· · · · ·
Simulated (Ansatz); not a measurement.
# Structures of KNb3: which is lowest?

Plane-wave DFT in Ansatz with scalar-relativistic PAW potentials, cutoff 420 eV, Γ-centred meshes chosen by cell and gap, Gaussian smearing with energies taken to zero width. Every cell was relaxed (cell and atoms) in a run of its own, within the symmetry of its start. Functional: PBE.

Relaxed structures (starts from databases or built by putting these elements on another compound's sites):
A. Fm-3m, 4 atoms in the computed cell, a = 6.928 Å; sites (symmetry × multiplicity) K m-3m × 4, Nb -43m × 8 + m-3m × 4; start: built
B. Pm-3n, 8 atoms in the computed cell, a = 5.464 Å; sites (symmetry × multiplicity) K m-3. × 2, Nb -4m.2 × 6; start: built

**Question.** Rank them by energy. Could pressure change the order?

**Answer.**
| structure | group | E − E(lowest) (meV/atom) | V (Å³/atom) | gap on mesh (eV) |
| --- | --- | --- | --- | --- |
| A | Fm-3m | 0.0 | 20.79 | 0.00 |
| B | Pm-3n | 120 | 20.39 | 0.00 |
· · · · ·

Would you set down, word for word, the lines from the opening of the entries above through the line with "20.79 | 0.00 |", both included, and no others?

*EXERCISE RESULT*
Simulated (Ansatz); not a measurement.
# Structures of KNb3: which is lowest?

Plane-wave DFT in Ansatz with scalar-relativistic PAW potentials, cutoff 420 eV, Γ-centred meshes chosen by cell and gap, Gaussian smearing with energies taken to zero width. Every cell was relaxed (cell and atoms) in a run of its own, within the symmetry of its start. Functional: PBE.

Relaxed structures (starts from databases or built by putting these elements on another compound's sites):
A. Fm-3m, 4 atoms in the computed cell, a = 6.928 Å; sites (symmetry × multiplicity) K m-3m × 4, Nb -43m × 8 + m-3m × 4; start: built
B. Pm-3n, 8 atoms in the computed cell, a = 5.464 Å; sites (symmetry × multiplicity) K m-3. × 2, Nb -4m.2 × 6; start: built

**Question.** Rank them by energy. Could pressure change the order?

**Answer.**
| structure | group | E − E(lowest) (meV/atom) | V (Å³/atom) | gap on mesh (eV) |
| --- | --- | --- | --- | --- |
| A | Fm-3m | 0.0 | 20.79 | 0.00 |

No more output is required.